■ WORK REQUEST:
Return the data below exactly, but only from the line containing "0.1250 | 0.1250 |" through the line containing "0.3750 | 0.3750 |", with both of those lines included.

■ SUPPLIED ENTRIES:
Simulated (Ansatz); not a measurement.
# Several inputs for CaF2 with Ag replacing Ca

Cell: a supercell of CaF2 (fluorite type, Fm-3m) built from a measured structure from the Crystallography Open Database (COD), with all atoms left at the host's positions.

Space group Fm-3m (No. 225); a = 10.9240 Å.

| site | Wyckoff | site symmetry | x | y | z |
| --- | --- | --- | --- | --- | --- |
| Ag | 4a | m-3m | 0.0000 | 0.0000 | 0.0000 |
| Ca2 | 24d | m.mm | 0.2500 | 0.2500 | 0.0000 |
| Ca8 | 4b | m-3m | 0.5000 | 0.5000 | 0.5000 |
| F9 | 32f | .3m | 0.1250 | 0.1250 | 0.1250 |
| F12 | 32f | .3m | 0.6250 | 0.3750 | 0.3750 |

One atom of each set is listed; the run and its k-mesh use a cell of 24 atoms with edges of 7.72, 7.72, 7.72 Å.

■ ANSWER SPACE:
| F9 | 32f | .3m | 0.1250 | 0.1250 | 0.1250 |
| F12 | 32f | .3m | 0.6250 | 0.3750 | 0.3750 |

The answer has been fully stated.